Task item =
Each record that follows is to be output in full, precisely as written.

Provided material =
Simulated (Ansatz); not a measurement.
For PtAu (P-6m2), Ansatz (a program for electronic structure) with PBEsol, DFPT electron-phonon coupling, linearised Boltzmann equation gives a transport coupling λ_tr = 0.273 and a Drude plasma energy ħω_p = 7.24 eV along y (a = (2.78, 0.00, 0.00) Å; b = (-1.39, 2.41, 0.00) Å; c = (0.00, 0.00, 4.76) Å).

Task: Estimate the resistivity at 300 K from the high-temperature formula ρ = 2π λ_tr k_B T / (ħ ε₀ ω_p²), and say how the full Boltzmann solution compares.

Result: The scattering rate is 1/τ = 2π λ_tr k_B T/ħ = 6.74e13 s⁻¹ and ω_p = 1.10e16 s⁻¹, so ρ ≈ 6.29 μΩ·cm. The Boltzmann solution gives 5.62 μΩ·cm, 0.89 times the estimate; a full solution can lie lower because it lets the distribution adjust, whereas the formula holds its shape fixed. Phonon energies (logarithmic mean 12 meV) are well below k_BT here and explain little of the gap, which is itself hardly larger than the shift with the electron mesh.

Task solution =
Simulated (Ansatz); not a measurement.
For PtAu (P-6m2), Ansatz (a program for electronic structure) with PBEsol, DFPT electron-phonon coupling, linearised Boltzmann equation gives a transport coupling λ_tr = 0.273 and a Drude plasma energy ħω_p = 7.24 eV along y (a = (2.78, 0.00, 0.00) Å; b = (-1.39, 2.41, 0.00) Å; c = (0.00, 0.00, 4.76) Å).

Task: Estimate the resistivity at 300 K from the high-temperature formula ρ = 2π λ_tr k_B T / (ħ ε₀ ω_p²), and say how the full Boltzmann solution compares.

Result: The scattering rate is 1/τ = 2π λ_tr k_B T/ħ = 6.74e13 s⁻¹ and ω_p = 1.10e16 s⁻¹, so ρ ≈ 6.29 μΩ·cm. The Boltzmann solution gives 5.62 μΩ·cm, 0.89 times the estimate; a full solution can lie lower because it lets the distribution adjust, whereas the formula holds its shape fixed. Phonon energies (logarithmic mean 12 meV) are well below k_BT here and explain little of the gap, which is itself hardly larger than the shift with the electron mesh.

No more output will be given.